+++ Data excerpts +++
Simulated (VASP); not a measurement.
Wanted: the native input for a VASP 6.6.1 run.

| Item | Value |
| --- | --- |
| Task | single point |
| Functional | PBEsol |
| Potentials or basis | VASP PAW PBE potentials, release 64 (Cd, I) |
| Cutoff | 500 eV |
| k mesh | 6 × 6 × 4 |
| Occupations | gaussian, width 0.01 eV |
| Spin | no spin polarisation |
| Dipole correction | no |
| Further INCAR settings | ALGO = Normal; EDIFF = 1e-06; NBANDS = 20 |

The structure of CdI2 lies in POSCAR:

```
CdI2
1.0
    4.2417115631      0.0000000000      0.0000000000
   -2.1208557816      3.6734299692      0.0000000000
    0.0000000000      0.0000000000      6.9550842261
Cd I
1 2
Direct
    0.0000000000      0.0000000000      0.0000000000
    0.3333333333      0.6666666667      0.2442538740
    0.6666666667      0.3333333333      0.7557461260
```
+++

Work item
I'd like an exact copy of the lines above, from the very first one through the line that contains "spin polarisation |", with nothing else added.

Task response
Simulated (VASP); not a measurement.
Wanted: the native input for a VASP 6.6.1 run.

| Item | Value |
| --- | --- |
| Task | single point |
| Functional | PBEsol |
| Potentials or basis | VASP PAW PBE potentials, release 64 (Cd, I) |
| Cutoff | 500 eV |
| k mesh | 6 × 6 × 4 |
| Occupations | gaussian, width 0.01 eV |
| Spin | no spin polarisation |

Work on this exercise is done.